▶ _Dataset excerpts_:
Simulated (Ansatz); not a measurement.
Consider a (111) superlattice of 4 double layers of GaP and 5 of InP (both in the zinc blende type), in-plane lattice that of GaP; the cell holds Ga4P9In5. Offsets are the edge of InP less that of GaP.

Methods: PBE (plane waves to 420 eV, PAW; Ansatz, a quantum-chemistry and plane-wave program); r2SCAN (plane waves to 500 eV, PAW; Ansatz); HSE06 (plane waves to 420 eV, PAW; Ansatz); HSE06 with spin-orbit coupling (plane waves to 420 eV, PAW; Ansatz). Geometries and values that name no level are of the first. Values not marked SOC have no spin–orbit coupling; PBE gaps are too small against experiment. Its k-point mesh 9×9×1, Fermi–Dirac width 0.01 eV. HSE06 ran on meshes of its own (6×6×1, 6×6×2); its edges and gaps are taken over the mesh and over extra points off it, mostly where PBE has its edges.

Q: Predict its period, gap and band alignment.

▶ _Work request_:
Your task is to repeat the records exactly. Begin at their first line and stop after the line containing "Consider a (111)".

▶ _Your solution_:
Simulated (Ansatz); not a measurement.
Consider a (111) superlattice of 4 double layers of GaP and 5 of InP (both in the zinc blende type), in-plane lattice that of GaP; the cell holds Ga4P9In5. Offsets are the edge of InP less that of GaP.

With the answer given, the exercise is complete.